### Data for review:
▼▼▼
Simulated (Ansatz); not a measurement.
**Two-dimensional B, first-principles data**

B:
▲▲▲

### Work item:
The entries above should be repeated exactly, every one of them.

### Response box:
Simulated (Ansatz); not a measurement.
**Two-dimensional B, first-principles data**

B:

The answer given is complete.